WORK INSTRUCTION
Please copy exactly the lines from the top of the data through the line containing "### What lattice type does the k path imply?", and nothing else.

• • • • •

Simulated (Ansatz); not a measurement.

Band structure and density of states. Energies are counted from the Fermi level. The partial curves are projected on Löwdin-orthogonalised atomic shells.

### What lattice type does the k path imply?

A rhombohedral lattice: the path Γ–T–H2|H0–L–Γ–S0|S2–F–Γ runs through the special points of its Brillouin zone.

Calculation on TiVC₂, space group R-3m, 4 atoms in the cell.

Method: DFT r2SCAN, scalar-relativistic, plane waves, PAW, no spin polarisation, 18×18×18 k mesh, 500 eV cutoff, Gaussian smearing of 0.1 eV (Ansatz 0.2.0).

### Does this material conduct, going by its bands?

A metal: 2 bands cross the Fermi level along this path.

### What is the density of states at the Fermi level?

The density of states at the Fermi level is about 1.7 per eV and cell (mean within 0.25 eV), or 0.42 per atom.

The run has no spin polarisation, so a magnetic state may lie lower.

• • • • •

EXERCISE RESULT
Simulated (Ansatz); not a measurement.

Band structure and density of states. Energies are counted from the Fermi level. The partial curves are projected on Löwdin-orthogonalised atomic shells.

### What lattice type does the k path imply?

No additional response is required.